:: Data section ::
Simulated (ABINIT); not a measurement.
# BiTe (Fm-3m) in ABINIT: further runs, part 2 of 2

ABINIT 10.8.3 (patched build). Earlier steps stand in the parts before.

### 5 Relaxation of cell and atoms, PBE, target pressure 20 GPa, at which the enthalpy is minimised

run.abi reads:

:: Action item ::
From the material above, copy exactly the lines between the line holding "ABINIT 10.8.3 (patched" and the line holding "### 5 Relaxation", inclusive, and only those.

:: Expected answer ::
ABINIT 10.8.3 (patched build). Earlier steps stand in the parts before.

### 5 Relaxation of cell and atoms, PBE, target pressure 20 GPa, at which the enthalpy is minimised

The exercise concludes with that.